• [DATA RECORDS]
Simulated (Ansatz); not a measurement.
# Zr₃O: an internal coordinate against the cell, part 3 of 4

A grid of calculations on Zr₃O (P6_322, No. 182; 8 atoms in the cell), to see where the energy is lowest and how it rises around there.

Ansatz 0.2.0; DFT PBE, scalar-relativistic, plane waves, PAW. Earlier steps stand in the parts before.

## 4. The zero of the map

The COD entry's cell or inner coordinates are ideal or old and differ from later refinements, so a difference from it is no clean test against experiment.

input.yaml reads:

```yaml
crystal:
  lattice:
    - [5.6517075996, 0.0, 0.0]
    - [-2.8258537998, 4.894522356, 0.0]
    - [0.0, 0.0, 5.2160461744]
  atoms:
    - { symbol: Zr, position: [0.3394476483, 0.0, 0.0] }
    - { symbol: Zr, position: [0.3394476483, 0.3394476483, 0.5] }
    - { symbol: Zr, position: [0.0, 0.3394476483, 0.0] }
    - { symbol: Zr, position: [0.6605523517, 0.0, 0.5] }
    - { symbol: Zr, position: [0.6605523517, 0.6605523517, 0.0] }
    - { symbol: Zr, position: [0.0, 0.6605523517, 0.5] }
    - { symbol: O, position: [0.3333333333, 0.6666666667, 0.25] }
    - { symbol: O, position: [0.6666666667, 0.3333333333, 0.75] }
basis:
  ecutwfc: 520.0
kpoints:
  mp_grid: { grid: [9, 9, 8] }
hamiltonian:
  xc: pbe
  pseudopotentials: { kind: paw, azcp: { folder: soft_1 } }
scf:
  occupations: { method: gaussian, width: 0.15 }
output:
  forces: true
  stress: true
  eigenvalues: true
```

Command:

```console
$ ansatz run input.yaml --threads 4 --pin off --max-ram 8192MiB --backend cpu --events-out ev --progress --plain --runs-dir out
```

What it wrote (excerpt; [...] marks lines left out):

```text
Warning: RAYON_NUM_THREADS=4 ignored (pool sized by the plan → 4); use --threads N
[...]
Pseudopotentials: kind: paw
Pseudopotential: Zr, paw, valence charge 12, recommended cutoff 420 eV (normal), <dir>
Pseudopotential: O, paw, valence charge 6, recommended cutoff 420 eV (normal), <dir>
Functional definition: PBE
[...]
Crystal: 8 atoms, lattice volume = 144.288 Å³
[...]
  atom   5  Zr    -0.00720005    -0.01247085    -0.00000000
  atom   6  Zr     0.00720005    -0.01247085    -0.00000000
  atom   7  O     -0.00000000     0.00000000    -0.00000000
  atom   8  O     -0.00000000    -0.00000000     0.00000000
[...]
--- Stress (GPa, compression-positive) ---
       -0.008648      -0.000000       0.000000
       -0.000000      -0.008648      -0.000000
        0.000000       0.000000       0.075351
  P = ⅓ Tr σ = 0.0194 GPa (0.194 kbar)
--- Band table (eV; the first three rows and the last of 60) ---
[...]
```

• [WORK ORDER] Transcribe the opening lines of the listing exactly, please. Stop after the line that contains "A grid of calculations".

• [EXERCISE OUTPUT]
Simulated (Ansatz); not a measurement.
# Zr₃O: an internal coordinate against the cell, part 3 of 4

A grid of calculations on Zr₃O (P6_322, No. 182; 8 atoms in the cell), to see where the energy is lowest and how it rises around there.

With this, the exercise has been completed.